REQUIREMENT
Retype the whole listing that follows, line for line.

☆ ☆ ☆ ☆ ☆
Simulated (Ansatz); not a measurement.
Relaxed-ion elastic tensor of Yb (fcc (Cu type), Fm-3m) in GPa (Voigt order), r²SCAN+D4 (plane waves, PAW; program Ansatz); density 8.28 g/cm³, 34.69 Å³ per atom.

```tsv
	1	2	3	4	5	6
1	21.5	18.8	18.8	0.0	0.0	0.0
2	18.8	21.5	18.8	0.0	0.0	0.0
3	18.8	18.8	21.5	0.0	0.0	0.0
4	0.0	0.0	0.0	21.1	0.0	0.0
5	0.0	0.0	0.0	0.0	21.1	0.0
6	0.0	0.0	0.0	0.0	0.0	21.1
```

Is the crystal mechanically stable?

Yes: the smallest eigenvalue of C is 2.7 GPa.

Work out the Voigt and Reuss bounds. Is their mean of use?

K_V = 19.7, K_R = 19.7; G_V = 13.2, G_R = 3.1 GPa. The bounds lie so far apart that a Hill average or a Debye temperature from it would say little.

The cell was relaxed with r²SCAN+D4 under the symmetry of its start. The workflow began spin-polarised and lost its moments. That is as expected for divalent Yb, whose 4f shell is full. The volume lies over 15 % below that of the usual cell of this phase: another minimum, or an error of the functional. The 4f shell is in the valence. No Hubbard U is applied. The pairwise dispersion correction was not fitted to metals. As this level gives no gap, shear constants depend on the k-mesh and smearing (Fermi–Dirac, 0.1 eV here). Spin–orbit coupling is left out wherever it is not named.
☆ ☆ ☆ ☆ ☆

YOUR SOLUTION
Simulated (Ansatz); not a measurement.
Relaxed-ion elastic tensor of Yb (fcc (Cu type), Fm-3m) in GPa (Voigt order), r²SCAN+D4 (plane waves, PAW; program Ansatz); density 8.28 g/cm³, 34.69 Å³ per atom.

```tsv
	1	2	3	4	5	6
1	21.5	18.8	18.8	0.0	0.0	0.0
2	18.8	21.5	18.8	0.0	0.0	0.0
3	18.8	18.8	21.5	0.0	0.0	0.0
4	0.0	0.0	0.0	21.1	0.0	0.0
5	0.0	0.0	0.0	0.0	21.1	0.0
6	0.0	0.0	0.0	0.0	0.0	21.1
```

Is the crystal mechanically stable?

Yes: the smallest eigenvalue of C is 2.7 GPa.

Work out the Voigt and Reuss bounds. Is their mean of use?

K_V = 19.7, K_R = 19.7; G_V = 13.2, G_R = 3.1 GPa. The bounds lie so far apart that a Hill average or a Debye temperature from it would say little.

The cell was relaxed with r²SCAN+D4 under the symmetry of its start. The workflow began spin-polarised and lost its moments. That is as expected for divalent Yb, whose 4f shell is full. The volume lies over 15 % below that of the usual cell of this phase: another minimum, or an error of the functional. The 4f shell is in the valence. No Hubbard U is applied. The pairwise dispersion correction was not fitted to metals. As this level gives no gap, shear constants depend on the k-mesh and smearing (Fermi–Dirac, 0.1 eV here). Spin–orbit coupling is left out wherever it is not named.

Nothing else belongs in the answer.